» **ACTIVITY**
Print the data exactly as it is given, please.

» **DATA RECORDS**
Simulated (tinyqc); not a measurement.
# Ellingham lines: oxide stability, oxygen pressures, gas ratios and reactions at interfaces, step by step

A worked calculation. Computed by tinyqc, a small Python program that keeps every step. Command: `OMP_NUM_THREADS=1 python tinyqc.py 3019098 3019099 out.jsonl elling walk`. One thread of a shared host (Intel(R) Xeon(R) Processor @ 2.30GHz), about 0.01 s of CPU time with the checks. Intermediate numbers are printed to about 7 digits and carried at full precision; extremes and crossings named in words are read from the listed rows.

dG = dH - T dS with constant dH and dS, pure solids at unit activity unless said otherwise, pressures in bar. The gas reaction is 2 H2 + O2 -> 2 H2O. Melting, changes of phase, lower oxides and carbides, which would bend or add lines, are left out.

» **RESPONSE BOX**
Simulated (tinyqc); not a measurement.
# Ellingham lines: oxide stability, oxygen pressures, gas ratios and reactions at interfaces, step by step

A worked calculation. Computed by tinyqc, a small Python program that keeps every step. Command: `OMP_NUM_THREADS=1 python tinyqc.py 3019098 3019099 out.jsonl elling walk`. One thread of a shared host (Intel(R) Xeon(R) Processor @ 2.30GHz), about 0.01 s of CPU time with the checks. Intermediate numbers are printed to about 7 digits and carried at full precision; extremes and crossings named in words are read from the listed rows.

dG = dH - T dS with constant dH and dS, pure solids at unit activity unless said otherwise, pressures in bar. The gas reaction is 2 H2 + O2 -> 2 H2O. Melting, changes of phase, lower oxides and carbides, which would bend or add lines, are left out.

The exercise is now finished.